Assignment -> Give back every entry below, unchanged.

Material provided ->
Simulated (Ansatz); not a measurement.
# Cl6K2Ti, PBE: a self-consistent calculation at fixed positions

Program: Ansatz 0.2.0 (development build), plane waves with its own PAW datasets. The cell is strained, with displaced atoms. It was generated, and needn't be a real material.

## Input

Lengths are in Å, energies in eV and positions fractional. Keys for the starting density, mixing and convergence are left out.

Your solution ->
Simulated (Ansatz); not a measurement.
# Cl6K2Ti, PBE: a self-consistent calculation at fixed positions

Program: Ansatz 0.2.0 (development build), plane waves with its own PAW datasets. The cell is strained, with displaced atoms. It was generated, and needn't be a real material.

## Input

Lengths are in Å, energies in eV and positions fractional. Keys for the starting density, mixing and convergence are left out.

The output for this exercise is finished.